--------------------

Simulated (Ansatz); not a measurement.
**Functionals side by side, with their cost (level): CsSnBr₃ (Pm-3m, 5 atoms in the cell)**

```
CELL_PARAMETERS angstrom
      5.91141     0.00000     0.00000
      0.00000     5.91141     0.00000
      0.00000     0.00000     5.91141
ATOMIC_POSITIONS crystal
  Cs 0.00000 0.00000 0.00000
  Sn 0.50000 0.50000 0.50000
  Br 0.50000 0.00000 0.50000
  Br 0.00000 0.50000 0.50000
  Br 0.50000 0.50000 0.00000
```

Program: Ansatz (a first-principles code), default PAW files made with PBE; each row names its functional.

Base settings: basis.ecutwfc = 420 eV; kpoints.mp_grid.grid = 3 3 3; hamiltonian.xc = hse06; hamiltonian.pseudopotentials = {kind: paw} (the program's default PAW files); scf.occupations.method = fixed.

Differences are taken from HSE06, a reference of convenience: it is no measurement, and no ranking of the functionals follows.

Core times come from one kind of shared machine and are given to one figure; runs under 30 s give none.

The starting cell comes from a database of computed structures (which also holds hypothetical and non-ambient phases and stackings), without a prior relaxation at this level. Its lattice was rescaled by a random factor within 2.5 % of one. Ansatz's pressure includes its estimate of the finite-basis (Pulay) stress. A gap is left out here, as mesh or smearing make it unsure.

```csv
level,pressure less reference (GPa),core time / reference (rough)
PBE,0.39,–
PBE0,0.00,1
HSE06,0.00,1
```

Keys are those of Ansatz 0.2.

--------------------

Exactly repeat the lines above, from the opening line through the one with "The starting cell", and include nothing else.

§ **TASK RESULT**
Simulated (Ansatz); not a measurement.
**Functionals side by side, with their cost (level): CsSnBr₃ (Pm-3m, 5 atoms in the cell)**

```
CELL_PARAMETERS angstrom
      5.91141     0.00000     0.00000
      0.00000     5.91141     0.00000
      0.00000     0.00000     5.91141
ATOMIC_POSITIONS crystal
  Cs 0.00000 0.00000 0.00000
  Sn 0.50000 0.50000 0.50000
  Br 0.50000 0.00000 0.50000
  Br 0.00000 0.50000 0.50000
  Br 0.50000 0.50000 0.00000
```

Program: Ansatz (a first-principles code), default PAW files made with PBE; each row names its functional.

Base settings: basis.ecutwfc = 420 eV; kpoints.mp_grid.grid = 3 3 3; hamiltonian.xc = hse06; hamiltonian.pseudopotentials = {kind: paw} (the program's default PAW files); scf.occupations.method = fixed.

Differences are taken from HSE06, a reference of convenience: it is no measurement, and no ranking of the functionals follows.

Core times come from one kind of shared machine and are given to one figure; runs under 30 s give none.

The starting cell comes from a database of computed structures (which also holds hypothetical and non-ambient phases and stackings), without a prior relaxation at this level. Its lattice was rescaled by a random factor within 2.5 % of one. Ansatz's pressure includes its estimate of the finite-basis (Pulay) stress. A gap is left out here, as mesh or smearing make it unsure.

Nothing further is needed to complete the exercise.